#### Activity
Word for word, return the entries listed below.

#### Raw data
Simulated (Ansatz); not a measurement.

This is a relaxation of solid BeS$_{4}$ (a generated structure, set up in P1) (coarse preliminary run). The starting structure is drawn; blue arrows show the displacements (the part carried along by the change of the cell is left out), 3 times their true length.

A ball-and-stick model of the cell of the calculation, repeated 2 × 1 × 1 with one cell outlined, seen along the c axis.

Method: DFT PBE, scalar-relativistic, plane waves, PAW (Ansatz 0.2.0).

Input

#### Result
Simulated (Ansatz); not a measurement.

This is a relaxation of solid BeS$_{4}$ (a generated structure, set up in P1) (coarse preliminary run). The starting structure is drawn; blue arrows show the displacements (the part carried along by the change of the cell is left out), 3 times their true length.

A ball-and-stick model of the cell of the calculation, repeated 2 × 1 × 1 with one cell outlined, seen along the c axis.

Method: DFT PBE, scalar-relativistic, plane waves, PAW (Ansatz 0.2.0).

Input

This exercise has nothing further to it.